The output should be the records themselves, given again exactly.

*Data for review:*
------------------------------------

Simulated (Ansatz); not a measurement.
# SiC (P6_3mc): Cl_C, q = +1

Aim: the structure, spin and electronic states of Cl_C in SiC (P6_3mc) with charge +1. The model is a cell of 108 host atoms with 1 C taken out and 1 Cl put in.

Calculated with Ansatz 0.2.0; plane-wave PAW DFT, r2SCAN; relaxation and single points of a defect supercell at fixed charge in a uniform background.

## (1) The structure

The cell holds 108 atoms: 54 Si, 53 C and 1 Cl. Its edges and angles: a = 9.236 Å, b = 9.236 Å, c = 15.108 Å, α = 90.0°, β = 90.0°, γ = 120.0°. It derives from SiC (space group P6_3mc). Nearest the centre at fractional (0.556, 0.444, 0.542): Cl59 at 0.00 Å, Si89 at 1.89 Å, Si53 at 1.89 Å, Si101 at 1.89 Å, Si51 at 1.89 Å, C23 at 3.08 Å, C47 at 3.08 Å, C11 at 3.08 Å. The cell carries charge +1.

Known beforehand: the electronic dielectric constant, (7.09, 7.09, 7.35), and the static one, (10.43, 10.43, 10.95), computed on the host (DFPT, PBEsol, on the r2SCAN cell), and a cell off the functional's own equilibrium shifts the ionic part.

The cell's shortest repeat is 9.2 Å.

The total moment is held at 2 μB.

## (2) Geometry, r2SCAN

------------------------------------

*Written solution:*
Simulated (Ansatz); not a measurement.
# SiC (P6_3mc): Cl_C, q = +1

Aim: the structure, spin and electronic states of Cl_C in SiC (P6_3mc) with charge +1. The model is a cell of 108 host atoms with 1 C taken out and 1 Cl put in.

Calculated with Ansatz 0.2.0; plane-wave PAW DFT, r2SCAN; relaxation and single points of a defect supercell at fixed charge in a uniform background.

## (1) The structure

The cell holds 108 atoms: 54 Si, 53 C and 1 Cl. Its edges and angles: a = 9.236 Å, b = 9.236 Å, c = 15.108 Å, α = 90.0°, β = 90.0°, γ = 120.0°. It derives from SiC (space group P6_3mc). Nearest the centre at fractional (0.556, 0.444, 0.542): Cl59 at 0.00 Å, Si89 at 1.89 Å, Si53 at 1.89 Å, Si101 at 1.89 Å, Si51 at 1.89 Å, C23 at 3.08 Å, C47 at 3.08 Å, C11 at 3.08 Å. The cell carries charge +1.

Known beforehand: the electronic dielectric constant, (7.09, 7.09, 7.35), and the static one, (10.43, 10.43, 10.95), computed on the host (DFPT, PBEsol, on the r2SCAN cell), and a cell off the functional's own equilibrium shifts the ionic part.

The cell's shortest repeat is 9.2 Å.

The total moment is held at 2 μB.

## (2) Geometry, r2SCAN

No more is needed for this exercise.